### Brief:
From the records below, set down exactly the lines starting with the line that contains "Cd₂Cu was placed" and going on through the line that contains "The run took". Nothing else is wanted.

### Data excerpts:
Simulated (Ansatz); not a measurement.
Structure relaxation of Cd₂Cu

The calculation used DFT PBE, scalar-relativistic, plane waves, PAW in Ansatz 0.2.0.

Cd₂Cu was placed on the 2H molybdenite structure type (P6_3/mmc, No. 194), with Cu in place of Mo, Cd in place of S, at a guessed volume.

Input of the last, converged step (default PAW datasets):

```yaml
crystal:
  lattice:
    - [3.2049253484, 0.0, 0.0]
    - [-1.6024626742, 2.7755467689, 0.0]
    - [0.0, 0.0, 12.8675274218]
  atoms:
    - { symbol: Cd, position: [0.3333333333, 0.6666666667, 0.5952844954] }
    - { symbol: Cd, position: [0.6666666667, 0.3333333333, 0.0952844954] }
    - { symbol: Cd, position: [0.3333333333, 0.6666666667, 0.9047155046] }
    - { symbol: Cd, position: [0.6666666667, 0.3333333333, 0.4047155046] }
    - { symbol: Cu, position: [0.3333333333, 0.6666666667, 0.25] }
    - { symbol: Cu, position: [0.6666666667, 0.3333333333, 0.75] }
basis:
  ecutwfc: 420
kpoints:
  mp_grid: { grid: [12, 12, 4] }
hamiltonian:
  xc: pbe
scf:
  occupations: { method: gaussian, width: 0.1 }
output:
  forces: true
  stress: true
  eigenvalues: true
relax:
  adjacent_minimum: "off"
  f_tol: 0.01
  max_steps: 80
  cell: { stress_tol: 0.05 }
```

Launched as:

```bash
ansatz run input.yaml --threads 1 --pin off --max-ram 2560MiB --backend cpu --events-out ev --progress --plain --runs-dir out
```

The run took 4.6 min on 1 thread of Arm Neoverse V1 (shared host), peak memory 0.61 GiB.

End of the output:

### Response:
Cd₂Cu was placed on the 2H molybdenite structure type (P6_3/mmc, No. 194), with Cu in place of Mo, Cd in place of S, at a guessed volume.

Input of the last, converged step (default PAW datasets):

```yaml
crystal:
  lattice:
    - [3.2049253484, 0.0, 0.0]
    - [-1.6024626742, 2.7755467689, 0.0]
    - [0.0, 0.0, 12.8675274218]
  atoms:
    - { symbol: Cd, position: [0.3333333333, 0.6666666667, 0.5952844954] }
    - { symbol: Cd, position: [0.6666666667, 0.3333333333, 0.0952844954] }
    - { symbol: Cd, position: [0.3333333333, 0.6666666667, 0.9047155046] }
    - { symbol: Cd, position: [0.6666666667, 0.3333333333, 0.4047155046] }
    - { symbol: Cu, position: [0.3333333333, 0.6666666667, 0.25] }
    - { symbol: Cu, position: [0.6666666667, 0.3333333333, 0.75] }
basis:
  ecutwfc: 420
kpoints:
  mp_grid: { grid: [12, 12, 4] }
hamiltonian:
  xc: pbe
scf:
  occupations: { method: gaussian, width: 0.1 }
output:
  forces: true
  stress: true
  eigenvalues: true
relax:
  adjacent_minimum: "off"
  f_tol: 0.01
  max_steps: 80
  cell: { stress_tol: 0.05 }
```

Launched as:

```bash
ansatz run input.yaml --threads 1 --pin off --max-ram 2560MiB --backend cpu --events-out ev --progress --plain --runs-dir out
```

The run took 4.6 min on 1 thread of Arm Neoverse V1 (shared host), peak memory 0.61 GiB.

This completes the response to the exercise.